> REQUIREMENT:
Give back exactly the lines of the material below that start at the line containing "NaH is run at" and end at the line containing "Symmetry: F-43m, No.", and no others.

★ ★ ★ ★

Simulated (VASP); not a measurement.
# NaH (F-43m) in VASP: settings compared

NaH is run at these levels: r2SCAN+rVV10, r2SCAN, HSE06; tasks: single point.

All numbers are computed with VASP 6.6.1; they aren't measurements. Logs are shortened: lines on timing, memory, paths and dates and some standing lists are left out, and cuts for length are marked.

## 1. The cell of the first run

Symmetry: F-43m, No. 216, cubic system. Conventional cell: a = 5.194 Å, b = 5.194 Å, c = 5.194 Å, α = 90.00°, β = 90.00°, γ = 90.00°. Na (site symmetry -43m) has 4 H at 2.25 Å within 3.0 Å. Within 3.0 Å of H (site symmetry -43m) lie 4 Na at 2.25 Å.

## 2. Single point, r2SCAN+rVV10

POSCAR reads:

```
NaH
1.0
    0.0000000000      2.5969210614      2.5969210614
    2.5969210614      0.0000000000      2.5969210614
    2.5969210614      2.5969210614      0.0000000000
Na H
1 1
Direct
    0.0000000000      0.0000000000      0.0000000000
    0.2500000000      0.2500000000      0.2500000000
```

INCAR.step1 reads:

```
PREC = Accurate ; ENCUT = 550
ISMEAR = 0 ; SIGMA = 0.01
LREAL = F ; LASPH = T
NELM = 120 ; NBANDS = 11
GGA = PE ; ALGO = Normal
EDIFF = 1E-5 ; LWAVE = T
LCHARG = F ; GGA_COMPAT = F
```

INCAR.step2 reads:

★ ★ ★ ★

> TASK ANSWER:
NaH is run at these levels: r2SCAN+rVV10, r2SCAN, HSE06; tasks: single point.

All numbers are computed with VASP 6.6.1; they aren't measurements. Logs are shortened: lines on timing, memory, paths and dates and some standing lists are left out, and cuts for length are marked.

## 1. The cell of the first run

Symmetry: F-43m, No. 216, cubic system. Conventional cell: a = 5.194 Å, b = 5.194 Å, c = 5.194 Å, α = 90.00°, β = 90.00°, γ = 90.00°. Na (site symmetry -43m) has 4 H at 2.25 Å within 3.0 Å. Within 3.0 Å of H (site symmetry -43m) lie 4 Na at 2.25 Å.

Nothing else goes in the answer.